━━━━━━━━━━━━━━━━━━━━━━━━━━━━━━

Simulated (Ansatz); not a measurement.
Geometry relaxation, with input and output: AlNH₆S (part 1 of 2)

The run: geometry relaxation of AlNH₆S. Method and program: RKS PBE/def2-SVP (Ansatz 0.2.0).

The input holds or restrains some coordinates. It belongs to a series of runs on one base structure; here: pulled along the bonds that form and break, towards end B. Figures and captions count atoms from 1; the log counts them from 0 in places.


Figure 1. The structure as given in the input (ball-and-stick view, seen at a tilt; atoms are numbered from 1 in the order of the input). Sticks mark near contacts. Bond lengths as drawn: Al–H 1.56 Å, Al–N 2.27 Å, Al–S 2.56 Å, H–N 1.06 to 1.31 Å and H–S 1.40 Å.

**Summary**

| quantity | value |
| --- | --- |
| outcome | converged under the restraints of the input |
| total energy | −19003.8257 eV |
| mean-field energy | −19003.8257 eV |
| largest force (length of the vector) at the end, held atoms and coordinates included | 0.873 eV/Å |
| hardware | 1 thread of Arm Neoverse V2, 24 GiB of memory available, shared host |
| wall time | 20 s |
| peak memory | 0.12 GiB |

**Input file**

━━━━━━━━━━━━━━━━━━━━━━━━━━━━━━

* **Task item**:
Nothing should be omitted or altered. Retype the records exactly.

* **Your response**:
Simulated (Ansatz); not a measurement.
Geometry relaxation, with input and output: AlNH₆S (part 1 of 2)

The run: geometry relaxation of AlNH₆S. Method and program: RKS PBE/def2-SVP (Ansatz 0.2.0).

The input holds or restrains some coordinates. It belongs to a series of runs on one base structure; here: pulled along the bonds that form and break, towards end B. Figures and captions count atoms from 1; the log counts them from 0 in places.


Figure 1. The structure as given in the input (ball-and-stick view, seen at a tilt; atoms are numbered from 1 in the order of the input). Sticks mark near contacts. Bond lengths as drawn: Al–H 1.56 Å, Al–N 2.27 Å, Al–S 2.56 Å, H–N 1.06 to 1.31 Å and H–S 1.40 Å.

**Summary**

| quantity | value |
| --- | --- |
| outcome | converged under the restraints of the input |
| total energy | −19003.8257 eV |
| mean-field energy | −19003.8257 eV |
| largest force (length of the vector) at the end, held atoms and coordinates included | 0.873 eV/Å |
| hardware | 1 thread of Arm Neoverse V2, 24 GiB of memory available, shared host |
| wall time | 20 s |
| peak memory | 0.12 GiB |

**Input file**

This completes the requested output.